EXERCISE DATA:
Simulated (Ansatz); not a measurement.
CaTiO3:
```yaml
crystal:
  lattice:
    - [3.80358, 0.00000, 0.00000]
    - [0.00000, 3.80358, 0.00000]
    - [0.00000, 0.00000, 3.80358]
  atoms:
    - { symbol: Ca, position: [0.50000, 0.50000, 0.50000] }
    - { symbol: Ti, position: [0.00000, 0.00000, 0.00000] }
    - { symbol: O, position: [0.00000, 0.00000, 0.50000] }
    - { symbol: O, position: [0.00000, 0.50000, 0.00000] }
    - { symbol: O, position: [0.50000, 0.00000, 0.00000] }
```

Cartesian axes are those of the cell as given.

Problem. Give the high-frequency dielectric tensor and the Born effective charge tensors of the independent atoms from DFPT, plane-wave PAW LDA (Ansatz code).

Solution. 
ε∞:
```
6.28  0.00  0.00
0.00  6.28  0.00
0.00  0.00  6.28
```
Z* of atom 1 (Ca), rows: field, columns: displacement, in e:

EXERCISE: The expected response is the entire listing, repeated word for word.

WRITTEN REPLY:
Simulated (Ansatz); not a measurement.
CaTiO3:
```yaml
crystal:
  lattice:
    - [3.80358, 0.00000, 0.00000]
    - [0.00000, 3.80358, 0.00000]
    - [0.00000, 0.00000, 3.80358]
  atoms:
    - { symbol: Ca, position: [0.50000, 0.50000, 0.50000] }
    - { symbol: Ti, position: [0.00000, 0.00000, 0.00000] }
    - { symbol: O, position: [0.00000, 0.00000, 0.50000] }
    - { symbol: O, position: [0.00000, 0.50000, 0.00000] }
    - { symbol: O, position: [0.50000, 0.00000, 0.00000] }
```

Cartesian axes are those of the cell as given.

Problem. Give the high-frequency dielectric tensor and the Born effective charge tensors of the independent atoms from DFPT, plane-wave PAW LDA (Ansatz code).

Solution. 
ε∞:
```
6.28  0.00  0.00
0.00  6.28  0.00
0.00  0.00  6.28
```
Z* of atom 1 (Ca), rows: field, columns: displacement, in e:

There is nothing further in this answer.